→ Provided data
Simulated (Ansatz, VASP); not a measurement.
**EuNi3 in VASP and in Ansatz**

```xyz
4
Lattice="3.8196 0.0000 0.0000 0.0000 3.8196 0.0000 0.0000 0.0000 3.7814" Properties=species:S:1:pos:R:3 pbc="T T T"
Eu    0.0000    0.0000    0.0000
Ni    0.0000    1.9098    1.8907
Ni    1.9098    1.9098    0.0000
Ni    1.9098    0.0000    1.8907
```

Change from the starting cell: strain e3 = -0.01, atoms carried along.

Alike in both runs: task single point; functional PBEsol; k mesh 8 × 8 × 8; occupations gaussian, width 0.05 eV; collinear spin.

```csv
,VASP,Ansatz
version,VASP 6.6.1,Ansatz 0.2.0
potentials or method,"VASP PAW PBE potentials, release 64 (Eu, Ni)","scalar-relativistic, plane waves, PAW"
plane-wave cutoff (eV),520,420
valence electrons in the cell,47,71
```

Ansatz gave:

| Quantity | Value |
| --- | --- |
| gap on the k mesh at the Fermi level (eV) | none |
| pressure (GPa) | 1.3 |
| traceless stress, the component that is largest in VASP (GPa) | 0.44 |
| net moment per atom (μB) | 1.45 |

→ Work order
From the beginning of the listing above down to the line with "(GPa) | 0.44 |", every line should be restated exactly.

→ Worked solution
Simulated (Ansatz, VASP); not a measurement.
**EuNi3 in VASP and in Ansatz**

```xyz
4
Lattice="3.8196 0.0000 0.0000 0.0000 3.8196 0.0000 0.0000 0.0000 3.7814" Properties=species:S:1:pos:R:3 pbc="T T T"
Eu    0.0000    0.0000    0.0000
Ni    0.0000    1.9098    1.8907
Ni    1.9098    1.9098    0.0000
Ni    1.9098    0.0000    1.8907
```

Change from the starting cell: strain e3 = -0.01, atoms carried along.

Alike in both runs: task single point; functional PBEsol; k mesh 8 × 8 × 8; occupations gaussian, width 0.05 eV; collinear spin.

```csv
,VASP,Ansatz
version,VASP 6.6.1,Ansatz 0.2.0
potentials or method,"VASP PAW PBE potentials, release 64 (Eu, Ni)","scalar-relativistic, plane waves, PAW"
plane-wave cutoff (eV),520,420
valence electrons in the cell,47,71
```

Ansatz gave:

| Quantity | Value |
| --- | --- |
| gap on the k mesh at the Fermi level (eV) | none |
| pressure (GPa) | 1.3 |
| traceless stress, the component that is largest in VASP (GPa) | 0.44 |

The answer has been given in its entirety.